- **TASK ITEM**
Would you write out, word for word, each line of the records below from the top through the one holding "Level of theory: PBEsol, default"?

╔══
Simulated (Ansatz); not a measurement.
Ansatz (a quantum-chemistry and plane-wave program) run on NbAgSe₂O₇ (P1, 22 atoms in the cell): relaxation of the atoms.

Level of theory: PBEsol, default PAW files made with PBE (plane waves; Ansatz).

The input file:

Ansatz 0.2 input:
╚══

- **YOUR RESPONSE**
Simulated (Ansatz); not a measurement.
Ansatz (a quantum-chemistry and plane-wave program) run on NbAgSe₂O₇ (P1, 22 atoms in the cell): relaxation of the atoms.

Level of theory: PBEsol, default PAW files made with PBE (plane waves; Ansatz).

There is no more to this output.